# ACTIVITY
Each line below from the one containing "Question: Match the" through the one containing "The program warns" is to be given again exactly, and no line outside that span.

# MATERIAL PROVIDED

- Opening Delimiter -

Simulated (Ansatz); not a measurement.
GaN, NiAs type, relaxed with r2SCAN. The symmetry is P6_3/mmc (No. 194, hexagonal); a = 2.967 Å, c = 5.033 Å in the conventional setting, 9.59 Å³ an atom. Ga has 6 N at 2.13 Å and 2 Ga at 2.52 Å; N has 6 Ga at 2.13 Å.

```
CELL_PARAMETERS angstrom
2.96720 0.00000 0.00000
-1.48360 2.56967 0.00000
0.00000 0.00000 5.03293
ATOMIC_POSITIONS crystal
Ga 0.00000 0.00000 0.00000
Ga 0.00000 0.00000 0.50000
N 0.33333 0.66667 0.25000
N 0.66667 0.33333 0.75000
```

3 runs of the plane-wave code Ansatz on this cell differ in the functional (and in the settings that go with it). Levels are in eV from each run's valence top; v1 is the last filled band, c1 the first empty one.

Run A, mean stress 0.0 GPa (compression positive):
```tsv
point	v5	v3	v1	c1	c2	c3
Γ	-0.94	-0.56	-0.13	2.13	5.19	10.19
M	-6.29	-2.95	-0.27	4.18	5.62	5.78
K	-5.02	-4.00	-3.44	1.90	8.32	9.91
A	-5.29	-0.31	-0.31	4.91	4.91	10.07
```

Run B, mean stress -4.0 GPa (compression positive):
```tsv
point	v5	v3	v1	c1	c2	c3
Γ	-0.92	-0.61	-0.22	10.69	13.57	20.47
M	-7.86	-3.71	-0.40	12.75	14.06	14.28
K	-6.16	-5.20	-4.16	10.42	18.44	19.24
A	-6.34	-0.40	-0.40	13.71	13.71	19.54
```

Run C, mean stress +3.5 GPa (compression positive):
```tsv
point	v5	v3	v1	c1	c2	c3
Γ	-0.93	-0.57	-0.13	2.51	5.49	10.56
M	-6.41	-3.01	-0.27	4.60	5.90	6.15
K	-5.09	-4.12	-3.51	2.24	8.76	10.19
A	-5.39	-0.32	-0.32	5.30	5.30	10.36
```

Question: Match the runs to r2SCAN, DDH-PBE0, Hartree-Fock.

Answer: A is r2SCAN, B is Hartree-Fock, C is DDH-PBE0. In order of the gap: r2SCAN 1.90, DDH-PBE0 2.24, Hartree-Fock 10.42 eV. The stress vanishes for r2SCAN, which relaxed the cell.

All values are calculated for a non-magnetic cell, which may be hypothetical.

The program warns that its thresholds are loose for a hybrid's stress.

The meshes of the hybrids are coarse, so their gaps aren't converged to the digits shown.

- Closing Delimiter -

# WRITTEN RESPONSE
Question: Match the runs to r2SCAN, DDH-PBE0, Hartree-Fock.

Answer: A is r2SCAN, B is Hartree-Fock, C is DDH-PBE0. In order of the gap: r2SCAN 1.90, DDH-PBE0 2.24, Hartree-Fock 10.42 eV. The stress vanishes for r2SCAN, which relaxed the cell.

All values are calculated for a non-magnetic cell, which may be hypothetical.

The program warns that its thresholds are loose for a hybrid's stress.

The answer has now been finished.